Task item: Repeat verbatim, and only, the lines of the data below, beginning at the line that contains "Levels at points" and stopping after the line that contains "It took 13 s".

Segment Start: Study material

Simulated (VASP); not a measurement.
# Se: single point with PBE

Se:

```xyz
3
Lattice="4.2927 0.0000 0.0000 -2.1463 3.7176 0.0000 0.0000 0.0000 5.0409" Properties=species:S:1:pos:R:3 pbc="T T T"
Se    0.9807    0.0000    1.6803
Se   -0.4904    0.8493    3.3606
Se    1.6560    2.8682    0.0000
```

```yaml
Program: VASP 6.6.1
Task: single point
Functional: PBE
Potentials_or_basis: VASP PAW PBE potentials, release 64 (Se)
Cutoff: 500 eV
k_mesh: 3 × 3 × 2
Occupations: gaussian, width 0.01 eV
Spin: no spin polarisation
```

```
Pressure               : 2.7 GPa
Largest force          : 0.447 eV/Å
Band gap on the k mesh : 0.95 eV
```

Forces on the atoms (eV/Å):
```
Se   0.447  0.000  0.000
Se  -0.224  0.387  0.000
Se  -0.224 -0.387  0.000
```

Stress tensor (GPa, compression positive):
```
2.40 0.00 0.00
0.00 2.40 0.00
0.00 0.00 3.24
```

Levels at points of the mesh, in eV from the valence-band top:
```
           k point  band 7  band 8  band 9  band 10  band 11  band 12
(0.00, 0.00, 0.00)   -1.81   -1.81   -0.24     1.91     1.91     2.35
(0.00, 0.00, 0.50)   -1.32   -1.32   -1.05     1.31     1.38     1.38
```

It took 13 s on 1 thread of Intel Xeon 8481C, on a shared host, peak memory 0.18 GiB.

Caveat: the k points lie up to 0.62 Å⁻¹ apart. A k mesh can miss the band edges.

Segment End: Study material

Written solution:
Levels at points of the mesh, in eV from the valence-band top:
```
           k point  band 7  band 8  band 9  band 10  band 11  band 12
(0.00, 0.00, 0.00)   -1.81   -1.81   -0.24     1.91     1.91     2.35
(0.00, 0.00, 0.50)   -1.32   -1.32   -1.05     1.31     1.38     1.38
```

It took 13 s on 1 thread of Intel Xeon 8481C, on a shared host, peak memory 0.18 GiB.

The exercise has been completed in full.